> **Assignment**
Output all records precisely as written.

# # # #
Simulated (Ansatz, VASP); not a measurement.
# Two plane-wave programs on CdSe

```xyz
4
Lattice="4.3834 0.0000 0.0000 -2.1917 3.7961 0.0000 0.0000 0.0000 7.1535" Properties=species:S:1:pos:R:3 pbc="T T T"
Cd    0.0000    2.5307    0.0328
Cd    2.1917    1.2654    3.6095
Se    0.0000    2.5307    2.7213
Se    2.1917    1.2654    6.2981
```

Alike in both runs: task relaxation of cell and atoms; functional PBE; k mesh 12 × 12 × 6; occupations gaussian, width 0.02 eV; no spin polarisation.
# # # #

> **Expected answer**
Simulated (Ansatz, VASP); not a measurement.
# Two plane-wave programs on CdSe

```xyz
4
Lattice="4.3834 0.0000 0.0000 -2.1917 3.7961 0.0000 0.0000 0.0000 7.1535" Properties=species:S:1:pos:R:3 pbc="T T T"
Cd    0.0000    2.5307    0.0328
Cd    2.1917    1.2654    3.6095
Se    0.0000    2.5307    2.7213
Se    2.1917    1.2654    6.2981
```

Alike in both runs: task relaxation of cell and atoms; functional PBE; k mesh 12 × 12 × 6; occupations gaussian, width 0.02 eV; no spin polarisation.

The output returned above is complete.